_Source data_.

──────────────────────────────

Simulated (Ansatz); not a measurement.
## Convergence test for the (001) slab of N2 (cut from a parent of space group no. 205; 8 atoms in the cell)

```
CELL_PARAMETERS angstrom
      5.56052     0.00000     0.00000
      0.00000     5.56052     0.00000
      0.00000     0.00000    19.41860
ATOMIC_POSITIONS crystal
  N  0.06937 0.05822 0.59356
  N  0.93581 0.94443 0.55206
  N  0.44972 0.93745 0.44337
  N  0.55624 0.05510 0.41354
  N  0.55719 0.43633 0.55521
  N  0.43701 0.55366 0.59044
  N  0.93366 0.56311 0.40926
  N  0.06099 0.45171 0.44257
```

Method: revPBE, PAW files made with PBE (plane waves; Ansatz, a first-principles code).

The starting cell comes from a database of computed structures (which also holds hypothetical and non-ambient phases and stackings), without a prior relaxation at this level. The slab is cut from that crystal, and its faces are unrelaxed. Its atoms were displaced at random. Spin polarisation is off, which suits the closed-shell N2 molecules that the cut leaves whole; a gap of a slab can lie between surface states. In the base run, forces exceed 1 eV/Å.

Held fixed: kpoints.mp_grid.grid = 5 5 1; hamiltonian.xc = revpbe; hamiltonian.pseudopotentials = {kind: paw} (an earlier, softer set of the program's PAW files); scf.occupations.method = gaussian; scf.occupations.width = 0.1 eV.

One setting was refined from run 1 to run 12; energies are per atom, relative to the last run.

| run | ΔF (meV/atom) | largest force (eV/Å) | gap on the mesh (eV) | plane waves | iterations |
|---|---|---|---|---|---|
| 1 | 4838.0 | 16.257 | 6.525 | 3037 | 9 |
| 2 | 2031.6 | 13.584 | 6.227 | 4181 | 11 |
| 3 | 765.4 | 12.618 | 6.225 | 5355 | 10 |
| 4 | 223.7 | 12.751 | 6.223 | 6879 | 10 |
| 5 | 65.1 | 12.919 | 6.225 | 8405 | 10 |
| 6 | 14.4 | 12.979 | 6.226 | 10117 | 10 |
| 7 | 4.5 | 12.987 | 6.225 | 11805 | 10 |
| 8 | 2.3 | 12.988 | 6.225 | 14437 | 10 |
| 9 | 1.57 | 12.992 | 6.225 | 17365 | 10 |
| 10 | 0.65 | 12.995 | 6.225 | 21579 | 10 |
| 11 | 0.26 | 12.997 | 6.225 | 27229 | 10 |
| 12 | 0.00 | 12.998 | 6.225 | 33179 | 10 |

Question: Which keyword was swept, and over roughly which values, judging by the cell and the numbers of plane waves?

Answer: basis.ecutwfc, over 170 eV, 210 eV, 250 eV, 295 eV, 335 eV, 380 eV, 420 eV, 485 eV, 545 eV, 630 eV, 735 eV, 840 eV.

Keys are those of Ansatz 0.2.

──────────────────────────────

_Work order_.
Please return exactly the lines from the first line of the material through the one with "Answer: basis.ecutwfc, over", and no lines after it.

_Solution_.
Simulated (Ansatz); not a measurement.
## Convergence test for the (001) slab of N2 (cut from a parent of space group no. 205; 8 atoms in the cell)

```
CELL_PARAMETERS angstrom
      5.56052     0.00000     0.00000
      0.00000     5.56052     0.00000
      0.00000     0.00000    19.41860
ATOMIC_POSITIONS crystal
  N  0.06937 0.05822 0.59356
  N  0.93581 0.94443 0.55206
  N  0.44972 0.93745 0.44337
  N  0.55624 0.05510 0.41354
  N  0.55719 0.43633 0.55521
  N  0.43701 0.55366 0.59044
  N  0.93366 0.56311 0.40926
  N  0.06099 0.45171 0.44257
```

Method: revPBE, PAW files made with PBE (plane waves; Ansatz, a first-principles code).

The starting cell comes from a database of computed structures (which also holds hypothetical and non-ambient phases and stackings), without a prior relaxation at this level. The slab is cut from that crystal, and its faces are unrelaxed. Its atoms were displaced at random. Spin polarisation is off, which suits the closed-shell N2 molecules that the cut leaves whole; a gap of a slab can lie between surface states. In the base run, forces exceed 1 eV/Å.

Held fixed: kpoints.mp_grid.grid = 5 5 1; hamiltonian.xc = revpbe; hamiltonian.pseudopotentials = {kind: paw} (an earlier, softer set of the program's PAW files); scf.occupations.method = gaussian; scf.occupations.width = 0.1 eV.

One setting was refined from run 1 to run 12; energies are per atom, relative to the last run.

| run | ΔF (meV/atom) | largest force (eV/Å) | gap on the mesh (eV) | plane waves | iterations |
|---|---|---|---|---|---|
| 1 | 4838.0 | 16.257 | 6.525 | 3037 | 9 |
| 2 | 2031.6 | 13.584 | 6.227 | 4181 | 11 |
| 3 | 765.4 | 12.618 | 6.225 | 5355 | 10 |
| 4 | 223.7 | 12.751 | 6.223 | 6879 | 10 |
| 5 | 65.1 | 12.919 | 6.225 | 8405 | 10 |
| 6 | 14.4 | 12.979 | 6.226 | 10117 | 10 |
| 7 | 4.5 | 12.987 | 6.225 | 11805 | 10 |
| 8 | 2.3 | 12.988 | 6.225 | 14437 | 10 |
| 9 | 1.57 | 12.992 | 6.225 | 17365 | 10 |
| 10 | 0.65 | 12.995 | 6.225 | 21579 | 10 |
| 11 | 0.26 | 12.997 | 6.225 | 27229 | 10 |
| 12 | 0.00 | 12.998 | 6.225 | 33179 | 10 |

Question: Which keyword was swept, and over roughly which values, judging by the cell and the numbers of plane waves?

Answer: basis.ecutwfc, over 170 eV, 210 eV, 250 eV, 295 eV, 335 eV, 380 eV, 420 eV, 485 eV, 545 eV, 630 eV, 735 eV, 840 eV.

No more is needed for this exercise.